- Work item: Please copy the material under this line exactly, keeping every line.

- Information shown:
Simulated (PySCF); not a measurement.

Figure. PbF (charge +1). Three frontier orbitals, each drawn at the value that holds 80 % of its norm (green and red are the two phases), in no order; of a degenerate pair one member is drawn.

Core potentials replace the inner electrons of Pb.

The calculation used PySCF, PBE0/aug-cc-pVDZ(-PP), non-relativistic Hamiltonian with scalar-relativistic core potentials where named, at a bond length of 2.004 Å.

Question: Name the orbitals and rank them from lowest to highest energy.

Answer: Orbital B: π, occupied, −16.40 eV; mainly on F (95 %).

- Response:
Simulated (PySCF); not a measurement.

Figure. PbF (charge +1). Three frontier orbitals, each drawn at the value that holds 80 % of its norm (green and red are the two phases), in no order; of a degenerate pair one member is drawn.

Core potentials replace the inner electrons of Pb.

The calculation used PySCF, PBE0/aug-cc-pVDZ(-PP), non-relativistic Hamiltonian with scalar-relativistic core potentials where named, at a bond length of 2.004 Å.

Question: Name the orbitals and rank them from lowest to highest energy.

Answer: Orbital B: π, occupied, −16.40 eV; mainly on F (95 %).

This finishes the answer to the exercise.